# AVAILABLE DATA
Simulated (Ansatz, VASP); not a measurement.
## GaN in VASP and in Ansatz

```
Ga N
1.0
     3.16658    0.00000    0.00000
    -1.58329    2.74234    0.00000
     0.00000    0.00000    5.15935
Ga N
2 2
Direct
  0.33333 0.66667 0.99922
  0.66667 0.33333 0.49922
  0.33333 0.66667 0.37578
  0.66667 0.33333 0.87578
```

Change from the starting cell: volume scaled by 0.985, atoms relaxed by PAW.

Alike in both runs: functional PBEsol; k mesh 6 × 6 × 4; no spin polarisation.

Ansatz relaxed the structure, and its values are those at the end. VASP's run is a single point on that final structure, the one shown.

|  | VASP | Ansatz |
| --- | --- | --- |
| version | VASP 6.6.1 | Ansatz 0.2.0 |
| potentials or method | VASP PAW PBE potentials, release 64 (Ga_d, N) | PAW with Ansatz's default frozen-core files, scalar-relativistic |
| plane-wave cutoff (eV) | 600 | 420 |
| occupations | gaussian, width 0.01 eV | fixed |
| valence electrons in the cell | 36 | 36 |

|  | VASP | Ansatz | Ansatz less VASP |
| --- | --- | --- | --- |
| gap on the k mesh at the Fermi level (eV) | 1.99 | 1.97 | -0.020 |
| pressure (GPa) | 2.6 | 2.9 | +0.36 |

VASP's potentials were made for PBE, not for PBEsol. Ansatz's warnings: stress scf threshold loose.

# WORK ITEM
Once the line containing "600 | 420 |" has been set down, nothing more is wanted; set down each line of the listing above up to it exactly, starting with the first.

# YOUR RESPONSE
Simulated (Ansatz, VASP); not a measurement.
## GaN in VASP and in Ansatz

```
Ga N
1.0
     3.16658    0.00000    0.00000
    -1.58329    2.74234    0.00000
     0.00000    0.00000    5.15935
Ga N
2 2
Direct
  0.33333 0.66667 0.99922
  0.66667 0.33333 0.49922
  0.33333 0.66667 0.37578
  0.66667 0.33333 0.87578
```

Change from the starting cell: volume scaled by 0.985, atoms relaxed by PAW.

Alike in both runs: functional PBEsol; k mesh 6 × 6 × 4; no spin polarisation.

Ansatz relaxed the structure, and its values are those at the end. VASP's run is a single point on that final structure, the one shown.

|  | VASP | Ansatz |
| --- | --- | --- |
| version | VASP 6.6.1 | Ansatz 0.2.0 |
| potentials or method | VASP PAW PBE potentials, release 64 (Ga_d, N) | PAW with Ansatz's default frozen-core files, scalar-relativistic |
| plane-wave cutoff (eV) | 600 | 420 |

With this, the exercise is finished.